WORK REQUEST | Return all of the material exactly; no line may be dropped.

[DATA UNDER STUDY — start]

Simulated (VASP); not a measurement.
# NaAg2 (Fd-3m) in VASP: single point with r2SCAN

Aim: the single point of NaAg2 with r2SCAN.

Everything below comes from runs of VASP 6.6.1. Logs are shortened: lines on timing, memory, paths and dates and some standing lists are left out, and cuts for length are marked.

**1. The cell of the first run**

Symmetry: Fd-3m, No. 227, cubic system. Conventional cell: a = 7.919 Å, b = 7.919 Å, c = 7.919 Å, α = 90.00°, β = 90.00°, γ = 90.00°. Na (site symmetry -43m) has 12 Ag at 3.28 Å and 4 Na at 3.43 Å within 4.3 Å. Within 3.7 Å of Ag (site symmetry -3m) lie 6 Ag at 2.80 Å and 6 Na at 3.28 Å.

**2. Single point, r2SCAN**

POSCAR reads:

[DATA UNDER STUDY — finish]

RESPONSE |
Simulated (VASP); not a measurement.
# NaAg2 (Fd-3m) in VASP: single point with r2SCAN

Aim: the single point of NaAg2 with r2SCAN.

Everything below comes from runs of VASP 6.6.1. Logs are shortened: lines on timing, memory, paths and dates and some standing lists are left out, and cuts for length are marked.

**1. The cell of the first run**

Symmetry: Fd-3m, No. 227, cubic system. Conventional cell: a = 7.919 Å, b = 7.919 Å, c = 7.919 Å, α = 90.00°, β = 90.00°, γ = 90.00°. Na (site symmetry -43m) has 12 Ag at 3.28 Å and 4 Na at 3.43 Å within 4.3 Å. Within 3.7 Å of Ag (site symmetry -3m) lie 6 Ag at 2.80 Å and 6 Na at 3.28 Å.

**2. Single point, r2SCAN**

POSCAR reads:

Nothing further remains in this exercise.